Dataset
────────────────────────────────────────

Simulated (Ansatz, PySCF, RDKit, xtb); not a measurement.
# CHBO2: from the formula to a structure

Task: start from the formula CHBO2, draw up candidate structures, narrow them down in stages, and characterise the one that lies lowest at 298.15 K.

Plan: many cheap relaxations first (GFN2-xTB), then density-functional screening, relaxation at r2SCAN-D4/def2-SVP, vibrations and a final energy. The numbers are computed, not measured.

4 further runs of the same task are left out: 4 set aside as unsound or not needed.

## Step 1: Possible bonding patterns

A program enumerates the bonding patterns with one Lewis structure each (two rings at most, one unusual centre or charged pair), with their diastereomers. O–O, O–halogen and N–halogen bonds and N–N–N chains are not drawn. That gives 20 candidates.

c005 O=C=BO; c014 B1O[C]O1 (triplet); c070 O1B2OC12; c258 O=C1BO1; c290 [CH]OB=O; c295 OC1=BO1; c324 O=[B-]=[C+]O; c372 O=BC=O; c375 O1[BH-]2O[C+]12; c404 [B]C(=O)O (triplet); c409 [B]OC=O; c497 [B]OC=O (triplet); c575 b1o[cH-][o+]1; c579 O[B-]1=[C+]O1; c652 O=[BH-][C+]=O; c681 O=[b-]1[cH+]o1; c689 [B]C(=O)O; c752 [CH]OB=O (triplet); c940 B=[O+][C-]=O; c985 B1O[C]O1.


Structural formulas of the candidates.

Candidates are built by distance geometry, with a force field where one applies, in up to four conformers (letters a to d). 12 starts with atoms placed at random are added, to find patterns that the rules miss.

────────────────────────────────────────

Work order
Start at the first line of the material and transcribe each line exactly, stopping once the line containing "## Step 1: Possible bonding patterns" has been written.

Task output
Simulated (Ansatz, PySCF, RDKit, xtb); not a measurement.
# CHBO2: from the formula to a structure

Task: start from the formula CHBO2, draw up candidate structures, narrow them down in stages, and characterise the one that lies lowest at 298.15 K.

Plan: many cheap relaxations first (GFN2-xTB), then density-functional screening, relaxation at r2SCAN-D4/def2-SVP, vibrations and a final energy. The numbers are computed, not measured.

4 further runs of the same task are left out: 4 set aside as unsound or not needed.

## Step 1: Possible bonding patterns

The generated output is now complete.